-.-.-
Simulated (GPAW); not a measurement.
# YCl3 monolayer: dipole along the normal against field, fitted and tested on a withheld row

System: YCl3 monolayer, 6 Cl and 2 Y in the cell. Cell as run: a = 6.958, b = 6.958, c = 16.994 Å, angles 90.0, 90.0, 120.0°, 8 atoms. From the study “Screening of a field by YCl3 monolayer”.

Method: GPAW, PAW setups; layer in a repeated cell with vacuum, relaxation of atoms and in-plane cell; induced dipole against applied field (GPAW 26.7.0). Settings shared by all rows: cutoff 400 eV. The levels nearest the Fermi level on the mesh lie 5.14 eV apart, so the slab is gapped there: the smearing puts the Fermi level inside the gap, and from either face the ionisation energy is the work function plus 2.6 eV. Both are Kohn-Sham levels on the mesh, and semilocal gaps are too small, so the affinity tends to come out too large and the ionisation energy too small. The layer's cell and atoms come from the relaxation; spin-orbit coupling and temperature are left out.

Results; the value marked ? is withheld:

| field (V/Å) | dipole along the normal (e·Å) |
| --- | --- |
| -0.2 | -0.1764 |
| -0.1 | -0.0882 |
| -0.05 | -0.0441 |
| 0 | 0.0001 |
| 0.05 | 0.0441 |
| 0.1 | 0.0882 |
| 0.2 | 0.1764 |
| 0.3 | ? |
-.-.-

EXERCISE:
Nothing in the material should be left out; output it exactly.

EXERCISE ANSWER:
Simulated (GPAW); not a measurement.
# YCl3 monolayer: dipole along the normal against field, fitted and tested on a withheld row

System: YCl3 monolayer, 6 Cl and 2 Y in the cell. Cell as run: a = 6.958, b = 6.958, c = 16.994 Å, angles 90.0, 90.0, 120.0°, 8 atoms. From the study “Screening of a field by YCl3 monolayer”.

Method: GPAW, PAW setups; layer in a repeated cell with vacuum, relaxation of atoms and in-plane cell; induced dipole against applied field (GPAW 26.7.0). Settings shared by all rows: cutoff 400 eV. The levels nearest the Fermi level on the mesh lie 5.14 eV apart, so the slab is gapped there: the smearing puts the Fermi level inside the gap, and from either face the ionisation energy is the work function plus 2.6 eV. Both are Kohn-Sham levels on the mesh, and semilocal gaps are too small, so the affinity tends to come out too large and the ionisation energy too small. The layer's cell and atoms come from the relaxation; spin-orbit coupling and temperature are left out.

Results; the value marked ? is withheld:

| field (V/Å) | dipole along the normal (e·Å) |
| --- | --- |
| -0.2 | -0.1764 |
| -0.1 | -0.0882 |
| -0.05 | -0.0441 |
| 0 | 0.0001 |
| 0.05 | 0.0441 |
| 0.1 | 0.0882 |
| 0.2 | 0.1764 |
| 0.3 | ? |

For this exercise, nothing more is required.